* Assignment: Retype word for word the lines of the data below, from the first to the one bearing "Atom numbers follow", with that one included.

%%

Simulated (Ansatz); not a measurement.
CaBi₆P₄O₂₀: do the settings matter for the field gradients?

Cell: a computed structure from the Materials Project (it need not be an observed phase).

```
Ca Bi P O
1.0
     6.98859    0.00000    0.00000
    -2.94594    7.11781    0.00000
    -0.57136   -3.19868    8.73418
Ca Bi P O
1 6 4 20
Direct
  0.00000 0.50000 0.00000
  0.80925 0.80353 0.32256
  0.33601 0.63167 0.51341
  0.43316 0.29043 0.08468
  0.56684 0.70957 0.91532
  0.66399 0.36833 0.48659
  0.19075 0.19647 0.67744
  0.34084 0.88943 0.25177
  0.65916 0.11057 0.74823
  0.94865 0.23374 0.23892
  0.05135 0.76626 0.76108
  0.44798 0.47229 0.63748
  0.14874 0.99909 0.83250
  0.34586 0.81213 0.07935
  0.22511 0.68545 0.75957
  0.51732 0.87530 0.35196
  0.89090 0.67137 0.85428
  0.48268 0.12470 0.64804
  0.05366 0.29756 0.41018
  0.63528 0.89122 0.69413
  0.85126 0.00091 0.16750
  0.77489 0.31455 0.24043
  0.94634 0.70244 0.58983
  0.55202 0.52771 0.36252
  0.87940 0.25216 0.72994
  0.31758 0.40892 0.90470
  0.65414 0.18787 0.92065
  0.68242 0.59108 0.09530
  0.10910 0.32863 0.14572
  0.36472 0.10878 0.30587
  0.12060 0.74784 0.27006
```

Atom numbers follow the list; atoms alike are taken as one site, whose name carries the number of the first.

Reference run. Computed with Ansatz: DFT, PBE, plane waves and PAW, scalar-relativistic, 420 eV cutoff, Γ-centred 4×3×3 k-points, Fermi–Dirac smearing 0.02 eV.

%%

* Result:
Simulated (Ansatz); not a measurement.
CaBi₆P₄O₂₀: do the settings matter for the field gradients?

Cell: a computed structure from the Materials Project (it need not be an observed phase).

```
Ca Bi P O
1.0
     6.98859    0.00000    0.00000
    -2.94594    7.11781    0.00000
    -0.57136   -3.19868    8.73418
Ca Bi P O
1 6 4 20
Direct
  0.00000 0.50000 0.00000
  0.80925 0.80353 0.32256
  0.33601 0.63167 0.51341
  0.43316 0.29043 0.08468
  0.56684 0.70957 0.91532
  0.66399 0.36833 0.48659
  0.19075 0.19647 0.67744
  0.34084 0.88943 0.25177
  0.65916 0.11057 0.74823
  0.94865 0.23374 0.23892
  0.05135 0.76626 0.76108
  0.44798 0.47229 0.63748
  0.14874 0.99909 0.83250
  0.34586 0.81213 0.07935
  0.22511 0.68545 0.75957
  0.51732 0.87530 0.35196
  0.89090 0.67137 0.85428
  0.48268 0.12470 0.64804
  0.05366 0.29756 0.41018
  0.63528 0.89122 0.69413
  0.85126 0.00091 0.16750
  0.77489 0.31455 0.24043
  0.94634 0.70244 0.58983
  0.55202 0.52771 0.36252
  0.87940 0.25216 0.72994
  0.31758 0.40892 0.90470
  0.65414 0.18787 0.92065
  0.68242 0.59108 0.09530
  0.10910 0.32863 0.14572
  0.36472 0.10878 0.30587
  0.12060 0.74784 0.27006
```

Atom numbers follow the list; atoms alike are taken as one site, whose name carries the number of the first.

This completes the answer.